• [WORK REQUEST] Print out the entries exactly, and include each one.

** Opening EXCERPTED DATA block **

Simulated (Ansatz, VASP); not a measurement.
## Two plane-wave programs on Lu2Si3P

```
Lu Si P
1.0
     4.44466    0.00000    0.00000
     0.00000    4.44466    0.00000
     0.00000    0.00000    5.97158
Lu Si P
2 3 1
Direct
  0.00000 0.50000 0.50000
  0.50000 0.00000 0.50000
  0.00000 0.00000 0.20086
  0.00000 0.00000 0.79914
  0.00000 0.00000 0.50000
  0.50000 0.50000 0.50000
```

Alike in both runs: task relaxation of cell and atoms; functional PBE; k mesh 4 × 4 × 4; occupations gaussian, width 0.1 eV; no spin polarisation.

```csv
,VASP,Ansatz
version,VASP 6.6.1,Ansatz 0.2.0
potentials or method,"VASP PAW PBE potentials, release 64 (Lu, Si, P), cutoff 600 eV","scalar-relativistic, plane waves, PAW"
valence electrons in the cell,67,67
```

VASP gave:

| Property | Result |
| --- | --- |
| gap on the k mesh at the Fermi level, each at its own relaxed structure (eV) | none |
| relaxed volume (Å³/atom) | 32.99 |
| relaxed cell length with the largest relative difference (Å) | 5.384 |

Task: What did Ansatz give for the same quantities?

** Closing EXCERPTED DATA block **

• [TASK ANSWER]
Simulated (Ansatz, VASP); not a measurement.
## Two plane-wave programs on Lu2Si3P

```
Lu Si P
1.0
     4.44466    0.00000    0.00000
     0.00000    4.44466    0.00000
     0.00000    0.00000    5.97158
Lu Si P
2 3 1
Direct
  0.00000 0.50000 0.50000
  0.50000 0.00000 0.50000
  0.00000 0.00000 0.20086
  0.00000 0.00000 0.79914
  0.00000 0.00000 0.50000
  0.50000 0.50000 0.50000
```

Alike in both runs: task relaxation of cell and atoms; functional PBE; k mesh 4 × 4 × 4; occupations gaussian, width 0.1 eV; no spin polarisation.

```csv
,VASP,Ansatz
version,VASP 6.6.1,Ansatz 0.2.0
potentials or method,"VASP PAW PBE potentials, release 64 (Lu, Si, P), cutoff 600 eV","scalar-relativistic, plane waves, PAW"
valence electrons in the cell,67,67
```

VASP gave:

| Property | Result |
| --- | --- |
| gap on the k mesh at the Fermi level, each at its own relaxed structure (eV) | none |
| relaxed volume (Å³/atom) | 32.99 |
| relaxed cell length with the largest relative difference (Å) | 5.384 |

Task: What did Ansatz give for the same quantities?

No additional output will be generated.